BRIEF: The records that follow must be printed exactly as they are.

(Beginning of RAW DATA)
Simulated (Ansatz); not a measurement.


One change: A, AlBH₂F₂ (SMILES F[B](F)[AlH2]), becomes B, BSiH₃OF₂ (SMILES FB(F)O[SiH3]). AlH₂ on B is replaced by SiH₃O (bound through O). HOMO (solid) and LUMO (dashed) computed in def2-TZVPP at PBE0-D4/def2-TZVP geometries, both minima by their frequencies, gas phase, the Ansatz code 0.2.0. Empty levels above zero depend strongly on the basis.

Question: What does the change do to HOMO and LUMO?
(End of RAW DATA)

WORKED SOLUTION:
Simulated (Ansatz); not a measurement.


One change: A, AlBH₂F₂ (SMILES F[B](F)[AlH2]), becomes B, BSiH₃OF₂ (SMILES FB(F)O[SiH3]). AlH₂ on B is replaced by SiH₃O (bound through O). HOMO (solid) and LUMO (dashed) computed in def2-TZVPP at PBE0-D4/def2-TZVP geometries, both minima by their frequencies, gas phase, the Ansatz code 0.2.0. Empty levels above zero depend strongly on the basis.

Question: What does the change do to HOMO and LUMO?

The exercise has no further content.